===============

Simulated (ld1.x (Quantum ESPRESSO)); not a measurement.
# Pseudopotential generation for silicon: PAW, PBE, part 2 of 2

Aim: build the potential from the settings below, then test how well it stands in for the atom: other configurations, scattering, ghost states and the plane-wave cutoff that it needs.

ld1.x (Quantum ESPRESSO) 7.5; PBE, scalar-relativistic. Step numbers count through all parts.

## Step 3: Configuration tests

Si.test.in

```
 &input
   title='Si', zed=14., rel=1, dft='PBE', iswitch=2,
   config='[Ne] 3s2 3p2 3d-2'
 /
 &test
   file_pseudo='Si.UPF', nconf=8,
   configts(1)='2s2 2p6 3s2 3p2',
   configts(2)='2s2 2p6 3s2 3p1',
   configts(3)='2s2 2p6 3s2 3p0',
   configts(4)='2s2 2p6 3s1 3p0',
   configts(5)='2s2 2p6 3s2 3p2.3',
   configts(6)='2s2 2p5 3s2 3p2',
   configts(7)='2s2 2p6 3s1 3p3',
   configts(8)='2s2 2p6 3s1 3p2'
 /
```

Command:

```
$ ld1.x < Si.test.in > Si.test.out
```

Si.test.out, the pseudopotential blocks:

===============

• WORK ITEM: An exact copy of the data is needed, running from its first line through the line that holds "# Pseudopotential generation", and nothing beyond that.

• WRITTEN RESPONSE:
Simulated (ld1.x (Quantum ESPRESSO)); not a measurement.
# Pseudopotential generation for silicon: PAW, PBE, part 2 of 2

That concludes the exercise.